● ● ● ●

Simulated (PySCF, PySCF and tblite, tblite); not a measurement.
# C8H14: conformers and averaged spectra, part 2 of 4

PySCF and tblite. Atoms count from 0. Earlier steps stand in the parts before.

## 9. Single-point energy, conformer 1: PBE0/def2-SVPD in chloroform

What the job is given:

● ● ● ●

Brief =>
All records shown above must be set down again verbatim.

Written solution =>
Simulated (PySCF, PySCF and tblite, tblite); not a measurement.
# C8H14: conformers and averaged spectra, part 2 of 4

PySCF and tblite. Atoms count from 0. Earlier steps stand in the parts before.

## 9. Single-point energy, conformer 1: PBE0/def2-SVPD in chloroform

What the job is given:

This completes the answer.